- [Information]
((

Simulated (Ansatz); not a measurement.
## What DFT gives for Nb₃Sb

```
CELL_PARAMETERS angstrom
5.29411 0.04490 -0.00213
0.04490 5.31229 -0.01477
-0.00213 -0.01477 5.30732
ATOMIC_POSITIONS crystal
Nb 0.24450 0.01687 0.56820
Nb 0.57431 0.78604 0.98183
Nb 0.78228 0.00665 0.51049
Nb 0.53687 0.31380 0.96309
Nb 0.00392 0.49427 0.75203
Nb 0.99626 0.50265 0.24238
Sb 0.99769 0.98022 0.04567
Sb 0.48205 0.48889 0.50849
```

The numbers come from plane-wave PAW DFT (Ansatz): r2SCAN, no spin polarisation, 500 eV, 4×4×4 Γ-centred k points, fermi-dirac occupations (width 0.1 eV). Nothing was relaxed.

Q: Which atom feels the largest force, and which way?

))

- [Work task]
The answer must reproduce all of the entries exactly.

- [Written reply]
Simulated (Ansatz); not a measurement.
## What DFT gives for Nb₃Sb

```
CELL_PARAMETERS angstrom
5.29411 0.04490 -0.00213
0.04490 5.31229 -0.01477
-0.00213 -0.01477 5.30732
ATOMIC_POSITIONS crystal
Nb 0.24450 0.01687 0.56820
Nb 0.57431 0.78604 0.98183
Nb 0.78228 0.00665 0.51049
Nb 0.53687 0.31380 0.96309
Nb 0.00392 0.49427 0.75203
Nb 0.99626 0.50265 0.24238
Sb 0.99769 0.98022 0.04567
Sb 0.48205 0.48889 0.50849
```

The numbers come from plane-wave PAW DFT (Ansatz): r2SCAN, no spin polarisation, 500 eV, 4×4×4 Γ-centred k points, fermi-dirac occupations (width 0.1 eV). Nothing was relaxed.

Q: Which atom feels the largest force, and which way?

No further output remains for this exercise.